++++++
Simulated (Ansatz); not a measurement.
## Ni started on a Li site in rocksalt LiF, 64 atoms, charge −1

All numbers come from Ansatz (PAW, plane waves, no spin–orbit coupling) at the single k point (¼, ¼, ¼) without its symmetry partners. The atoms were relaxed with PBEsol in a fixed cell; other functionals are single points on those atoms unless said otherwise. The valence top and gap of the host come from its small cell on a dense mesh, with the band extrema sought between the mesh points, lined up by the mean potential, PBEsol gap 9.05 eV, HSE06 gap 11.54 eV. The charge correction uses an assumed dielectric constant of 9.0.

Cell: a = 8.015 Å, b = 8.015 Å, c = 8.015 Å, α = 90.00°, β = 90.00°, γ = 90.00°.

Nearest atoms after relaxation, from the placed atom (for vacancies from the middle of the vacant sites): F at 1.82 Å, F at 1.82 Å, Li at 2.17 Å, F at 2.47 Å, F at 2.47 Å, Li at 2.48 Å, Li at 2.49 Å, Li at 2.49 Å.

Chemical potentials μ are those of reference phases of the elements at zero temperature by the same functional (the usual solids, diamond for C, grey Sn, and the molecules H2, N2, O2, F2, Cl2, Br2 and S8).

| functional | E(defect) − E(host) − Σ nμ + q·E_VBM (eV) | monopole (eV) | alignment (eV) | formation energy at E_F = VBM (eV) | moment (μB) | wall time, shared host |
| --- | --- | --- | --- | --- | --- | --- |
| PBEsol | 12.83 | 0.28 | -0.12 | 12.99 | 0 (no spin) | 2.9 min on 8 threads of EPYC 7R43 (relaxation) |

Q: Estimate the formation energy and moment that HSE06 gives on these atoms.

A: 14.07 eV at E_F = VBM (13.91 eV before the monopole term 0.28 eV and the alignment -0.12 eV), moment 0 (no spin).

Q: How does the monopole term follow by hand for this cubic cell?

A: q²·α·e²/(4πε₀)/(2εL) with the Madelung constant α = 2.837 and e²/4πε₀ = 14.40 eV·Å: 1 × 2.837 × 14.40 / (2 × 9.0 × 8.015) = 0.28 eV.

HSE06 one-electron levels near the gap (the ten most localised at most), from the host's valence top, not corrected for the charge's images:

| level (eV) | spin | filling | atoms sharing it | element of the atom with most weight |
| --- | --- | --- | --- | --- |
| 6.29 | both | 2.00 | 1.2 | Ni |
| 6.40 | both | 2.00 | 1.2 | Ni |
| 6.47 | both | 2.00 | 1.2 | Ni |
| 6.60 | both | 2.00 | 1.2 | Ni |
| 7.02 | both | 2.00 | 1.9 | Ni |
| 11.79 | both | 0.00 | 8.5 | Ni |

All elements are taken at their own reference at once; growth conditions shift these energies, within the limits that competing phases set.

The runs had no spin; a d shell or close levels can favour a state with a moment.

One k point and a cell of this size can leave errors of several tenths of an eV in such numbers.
++++++

The response must hold only the lines above from the line with "2.00 | 1.9 | Ni |" through the line with "The runs had", each copied exactly, both ends kept.

| 7.02 | both | 2.00 | 1.9 | Ni |
| 11.79 | both | 0.00 | 8.5 | Ni |

All elements are taken at their own reference at once; growth conditions shift these energies, within the limits that competing phases set.

The runs had no spin; a d shell or close levels can favour a state with a moment.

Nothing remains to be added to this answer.